EXERCISE DATA:
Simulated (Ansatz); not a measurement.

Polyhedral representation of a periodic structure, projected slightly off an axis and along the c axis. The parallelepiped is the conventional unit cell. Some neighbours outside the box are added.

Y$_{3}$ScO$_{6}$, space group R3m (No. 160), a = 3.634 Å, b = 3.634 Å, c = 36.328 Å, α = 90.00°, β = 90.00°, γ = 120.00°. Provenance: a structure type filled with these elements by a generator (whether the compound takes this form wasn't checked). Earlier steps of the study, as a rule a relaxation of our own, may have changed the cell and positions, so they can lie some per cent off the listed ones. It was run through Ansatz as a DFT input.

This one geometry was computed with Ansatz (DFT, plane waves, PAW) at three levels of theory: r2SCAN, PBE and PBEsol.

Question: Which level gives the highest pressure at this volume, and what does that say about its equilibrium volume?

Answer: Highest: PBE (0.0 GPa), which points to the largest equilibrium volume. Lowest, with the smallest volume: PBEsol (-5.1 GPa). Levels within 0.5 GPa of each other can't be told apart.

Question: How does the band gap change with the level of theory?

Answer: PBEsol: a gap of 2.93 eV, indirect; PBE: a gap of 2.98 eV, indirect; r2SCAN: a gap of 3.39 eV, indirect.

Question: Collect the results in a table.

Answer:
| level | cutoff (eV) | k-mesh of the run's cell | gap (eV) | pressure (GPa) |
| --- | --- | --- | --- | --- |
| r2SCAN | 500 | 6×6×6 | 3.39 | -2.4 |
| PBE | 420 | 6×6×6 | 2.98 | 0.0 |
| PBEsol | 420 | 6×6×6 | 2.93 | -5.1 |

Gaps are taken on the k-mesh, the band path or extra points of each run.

BRIEF: Using the material above, transcribe exactly the lines from the line with "Answer: PBEsol: a" to the line with "2.93 | -5.1 |"; both count, and nothing else goes in.

EXERCISE SOLUTION:
Answer: PBEsol: a gap of 2.93 eV, indirect; PBE: a gap of 2.98 eV, indirect; r2SCAN: a gap of 3.39 eV, indirect.

Question: Collect the results in a table.

Answer:
| level | cutoff (eV) | k-mesh of the run's cell | gap (eV) | pressure (GPa) |
| --- | --- | --- | --- | --- |
| r2SCAN | 500 | 6×6×6 | 3.39 | -2.4 |
| PBE | 420 | 6×6×6 | 2.98 | 0.0 |
| PBEsol | 420 | 6×6×6 | 2.93 | -5.1 |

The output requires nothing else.